**RECORDS SUPPLIED**
────────────────────
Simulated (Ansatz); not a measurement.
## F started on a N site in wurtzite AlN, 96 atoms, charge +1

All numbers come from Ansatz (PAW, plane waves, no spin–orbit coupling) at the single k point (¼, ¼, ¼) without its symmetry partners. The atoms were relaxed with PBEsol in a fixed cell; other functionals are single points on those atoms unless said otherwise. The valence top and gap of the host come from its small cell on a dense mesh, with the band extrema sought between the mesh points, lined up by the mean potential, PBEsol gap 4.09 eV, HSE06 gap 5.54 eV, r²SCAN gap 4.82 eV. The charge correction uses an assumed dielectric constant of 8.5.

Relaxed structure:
────────────────────

**WORK TASK**
An exact transcription of the lines from the start of the listing through the line bearing "All numbers come" is the whole answer.

**PROBLEM SOLUTION**
Simulated (Ansatz); not a measurement.
## F started on a N site in wurtzite AlN, 96 atoms, charge +1

All numbers come from Ansatz (PAW, plane waves, no spin–orbit coupling) at the single k point (¼, ¼, ¼) without its symmetry partners. The atoms were relaxed with PBEsol in a fixed cell; other functionals are single points on those atoms unless said otherwise. The valence top and gap of the host come from its small cell on a dense mesh, with the band extrema sought between the mesh points, lined up by the mean potential, PBEsol gap 4.09 eV, HSE06 gap 5.54 eV, r²SCAN gap 4.82 eV. The charge correction uses an assumed dielectric constant of 8.5.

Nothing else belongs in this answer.